● WORK TASK
For the material below, return exactly the lines starting at the line containing "All values below" and ending at the line containing "POTCAR, in this", both ends included, and no others.

● RECORDS SUPPLIED
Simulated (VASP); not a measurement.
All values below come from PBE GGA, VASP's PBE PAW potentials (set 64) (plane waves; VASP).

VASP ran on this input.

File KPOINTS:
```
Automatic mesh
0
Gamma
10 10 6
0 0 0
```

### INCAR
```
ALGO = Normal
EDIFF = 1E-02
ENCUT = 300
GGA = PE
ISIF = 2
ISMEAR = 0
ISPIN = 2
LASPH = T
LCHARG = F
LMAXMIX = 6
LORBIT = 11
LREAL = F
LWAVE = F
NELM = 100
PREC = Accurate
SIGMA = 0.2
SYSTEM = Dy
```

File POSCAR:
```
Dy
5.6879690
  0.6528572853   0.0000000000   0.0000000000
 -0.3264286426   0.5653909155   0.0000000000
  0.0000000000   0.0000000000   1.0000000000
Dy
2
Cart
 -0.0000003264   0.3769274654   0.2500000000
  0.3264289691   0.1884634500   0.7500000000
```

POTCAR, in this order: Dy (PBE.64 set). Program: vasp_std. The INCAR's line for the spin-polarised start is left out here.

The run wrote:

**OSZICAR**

● TASK RESULT
All values below come from PBE GGA, VASP's PBE PAW potentials (set 64) (plane waves; VASP).

VASP ran on this input.

File KPOINTS:
```
Automatic mesh
0
Gamma
10 10 6
0 0 0
```

### INCAR
```
ALGO = Normal
EDIFF = 1E-02
ENCUT = 300
GGA = PE
ISIF = 2
ISMEAR = 0
ISPIN = 2
LASPH = T
LCHARG = F
LMAXMIX = 6
LORBIT = 11
LREAL = F
LWAVE = F
NELM = 100
PREC = Accurate
SIGMA = 0.2
SYSTEM = Dy
```

File POSCAR:
```
Dy
5.6879690
  0.6528572853   0.0000000000   0.0000000000
 -0.3264286426   0.5653909155   0.0000000000
  0.0000000000   0.0000000000   1.0000000000
Dy
2
Cart
 -0.0000003264   0.3769274654   0.2500000000
  0.3264289691   0.1884634500   0.7500000000
```

POTCAR, in this order: Dy (PBE.64 set). Program: vasp_std. The INCAR's line for the spin-polarised start is left out here.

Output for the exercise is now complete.